> _Recorded information_:
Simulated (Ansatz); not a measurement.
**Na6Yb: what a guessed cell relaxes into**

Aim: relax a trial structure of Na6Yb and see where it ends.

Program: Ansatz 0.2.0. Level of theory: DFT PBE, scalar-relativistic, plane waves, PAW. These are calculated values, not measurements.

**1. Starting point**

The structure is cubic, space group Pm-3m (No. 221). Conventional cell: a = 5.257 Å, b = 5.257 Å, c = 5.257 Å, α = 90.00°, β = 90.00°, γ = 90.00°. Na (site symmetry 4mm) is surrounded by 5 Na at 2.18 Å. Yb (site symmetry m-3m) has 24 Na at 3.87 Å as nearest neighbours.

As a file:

> _Work instruction_: All of the data above must be repeated exactly.

> _Written response_:
Simulated (Ansatz); not a measurement.
**Na6Yb: what a guessed cell relaxes into**

Aim: relax a trial structure of Na6Yb and see where it ends.

Program: Ansatz 0.2.0. Level of theory: DFT PBE, scalar-relativistic, plane waves, PAW. These are calculated values, not measurements.

**1. Starting point**

The structure is cubic, space group Pm-3m (No. 221). Conventional cell: a = 5.257 Å, b = 5.257 Å, c = 5.257 Å, α = 90.00°, β = 90.00°, γ = 90.00°. Na (site symmetry 4mm) is surrounded by 5 Na at 2.18 Å. Yb (site symmetry m-3m) has 24 Na at 3.87 Å as nearest neighbours.

As a file:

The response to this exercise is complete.